- _DATA SHOWN_
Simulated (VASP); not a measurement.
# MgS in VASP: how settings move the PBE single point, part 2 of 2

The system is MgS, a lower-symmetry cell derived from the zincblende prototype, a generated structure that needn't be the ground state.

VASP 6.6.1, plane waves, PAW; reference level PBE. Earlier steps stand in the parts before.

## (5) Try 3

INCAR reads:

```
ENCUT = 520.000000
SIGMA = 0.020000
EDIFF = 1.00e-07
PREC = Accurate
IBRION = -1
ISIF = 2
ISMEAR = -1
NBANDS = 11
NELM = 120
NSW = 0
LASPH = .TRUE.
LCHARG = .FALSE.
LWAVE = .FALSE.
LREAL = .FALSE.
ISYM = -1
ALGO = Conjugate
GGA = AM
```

- _ACTION ITEM_
Every entry above should be given again exactly as shown.

- _REPLY_
Simulated (VASP); not a measurement.
# MgS in VASP: how settings move the PBE single point, part 2 of 2

The system is MgS, a lower-symmetry cell derived from the zincblende prototype, a generated structure that needn't be the ground state.

VASP 6.6.1, plane waves, PAW; reference level PBE. Earlier steps stand in the parts before.

## (5) Try 3

INCAR reads:

```
ENCUT = 520.000000
SIGMA = 0.020000
EDIFF = 1.00e-07
PREC = Accurate
IBRION = -1
ISIF = 2
ISMEAR = -1
NBANDS = 11
NELM = 120
NSW = 0
LASPH = .TRUE.
LCHARG = .FALSE.
LWAVE = .FALSE.
LREAL = .FALSE.
ISYM = -1
ALGO = Conjugate
GGA = AM
```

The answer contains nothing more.